Exactly reproduce the data from its first line through the line with "62.5 | 1.8 |", leaving out every line after it.

_ _ _
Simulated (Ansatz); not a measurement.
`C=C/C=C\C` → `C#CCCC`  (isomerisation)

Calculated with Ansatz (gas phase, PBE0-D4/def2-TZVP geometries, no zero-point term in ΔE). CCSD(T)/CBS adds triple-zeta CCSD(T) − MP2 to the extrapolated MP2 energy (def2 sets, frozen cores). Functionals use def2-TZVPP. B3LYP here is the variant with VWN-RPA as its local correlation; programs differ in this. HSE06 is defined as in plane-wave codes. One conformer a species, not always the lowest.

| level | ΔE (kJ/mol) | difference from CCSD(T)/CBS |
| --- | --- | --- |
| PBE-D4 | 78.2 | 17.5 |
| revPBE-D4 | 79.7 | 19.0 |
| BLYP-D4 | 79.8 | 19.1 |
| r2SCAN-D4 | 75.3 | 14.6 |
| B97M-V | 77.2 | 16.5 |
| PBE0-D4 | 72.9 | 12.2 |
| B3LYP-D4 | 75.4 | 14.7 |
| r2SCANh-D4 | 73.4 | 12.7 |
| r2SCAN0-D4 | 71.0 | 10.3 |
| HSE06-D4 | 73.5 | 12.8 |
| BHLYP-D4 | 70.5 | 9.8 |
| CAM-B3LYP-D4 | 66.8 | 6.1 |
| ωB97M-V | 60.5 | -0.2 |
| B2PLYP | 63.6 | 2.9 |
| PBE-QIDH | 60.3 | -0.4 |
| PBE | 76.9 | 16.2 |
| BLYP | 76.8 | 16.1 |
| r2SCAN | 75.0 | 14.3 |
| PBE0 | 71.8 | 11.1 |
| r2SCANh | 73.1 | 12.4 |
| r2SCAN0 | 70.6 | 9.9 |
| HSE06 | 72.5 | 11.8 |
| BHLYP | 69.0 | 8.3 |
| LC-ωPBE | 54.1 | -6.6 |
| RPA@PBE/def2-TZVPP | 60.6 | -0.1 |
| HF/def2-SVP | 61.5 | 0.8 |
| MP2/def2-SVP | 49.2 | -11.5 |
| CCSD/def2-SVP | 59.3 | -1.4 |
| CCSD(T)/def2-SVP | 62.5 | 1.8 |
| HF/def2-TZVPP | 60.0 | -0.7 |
_ _ _

Solution =
Simulated (Ansatz); not a measurement.
`C=C/C=C\C` → `C#CCCC`  (isomerisation)

Calculated with Ansatz (gas phase, PBE0-D4/def2-TZVP geometries, no zero-point term in ΔE). CCSD(T)/CBS adds triple-zeta CCSD(T) − MP2 to the extrapolated MP2 energy (def2 sets, frozen cores). Functionals use def2-TZVPP. B3LYP here is the variant with VWN-RPA as its local correlation; programs differ in this. HSE06 is defined as in plane-wave codes. One conformer a species, not always the lowest.

| level | ΔE (kJ/mol) | difference from CCSD(T)/CBS |
| --- | --- | --- |
| PBE-D4 | 78.2 | 17.5 |
| revPBE-D4 | 79.7 | 19.0 |
| BLYP-D4 | 79.8 | 19.1 |
| r2SCAN-D4 | 75.3 | 14.6 |
| B97M-V | 77.2 | 16.5 |
| PBE0-D4 | 72.9 | 12.2 |
| B3LYP-D4 | 75.4 | 14.7 |
| r2SCANh-D4 | 73.4 | 12.7 |
| r2SCAN0-D4 | 71.0 | 10.3 |
| HSE06-D4 | 73.5 | 12.8 |
| BHLYP-D4 | 70.5 | 9.8 |
| CAM-B3LYP-D4 | 66.8 | 6.1 |
| ωB97M-V | 60.5 | -0.2 |
| B2PLYP | 63.6 | 2.9 |
| PBE-QIDH | 60.3 | -0.4 |
| PBE | 76.9 | 16.2 |
| BLYP | 76.8 | 16.1 |
| r2SCAN | 75.0 | 14.3 |
| PBE0 | 71.8 | 11.1 |
| r2SCANh | 73.1 | 12.4 |
| r2SCAN0 | 70.6 | 9.9 |
| HSE06 | 72.5 | 11.8 |
| BHLYP | 69.0 | 8.3 |
| LC-ωPBE | 54.1 | -6.6 |
| RPA@PBE/def2-TZVPP | 60.6 | -0.1 |
| HF/def2-SVP | 61.5 | 0.8 |
| MP2/def2-SVP | 49.2 | -11.5 |
| CCSD/def2-SVP | 59.3 | -1.4 |
| CCSD(T)/def2-SVP | 62.5 | 1.8 |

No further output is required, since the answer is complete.